**********

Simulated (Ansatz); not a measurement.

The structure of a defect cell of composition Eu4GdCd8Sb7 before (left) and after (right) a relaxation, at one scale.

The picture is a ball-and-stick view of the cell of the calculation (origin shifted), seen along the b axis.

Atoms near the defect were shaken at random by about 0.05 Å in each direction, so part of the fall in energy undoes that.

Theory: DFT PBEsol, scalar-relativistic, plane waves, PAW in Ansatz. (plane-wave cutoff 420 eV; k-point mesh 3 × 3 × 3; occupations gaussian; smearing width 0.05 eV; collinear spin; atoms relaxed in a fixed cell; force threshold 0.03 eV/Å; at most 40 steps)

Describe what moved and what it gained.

**********

Required action
Please give the records again exactly as they are.

Answer box
Simulated (Ansatz); not a measurement.

The structure of a defect cell of composition Eu4GdCd8Sb7 before (left) and after (right) a relaxation, at one scale.

The picture is a ball-and-stick view of the cell of the calculation (origin shifted), seen along the b axis.

Atoms near the defect were shaken at random by about 0.05 Å in each direction, so part of the fall in energy undoes that.

Theory: DFT PBEsol, scalar-relativistic, plane waves, PAW in Ansatz. (plane-wave cutoff 420 eV; k-point mesh 3 × 3 × 3; occupations gaussian; smearing width 0.05 eV; collinear spin; atoms relaxed in a fixed cell; force threshold 0.03 eV/Å; at most 40 steps)

Describe what moved and what it gained.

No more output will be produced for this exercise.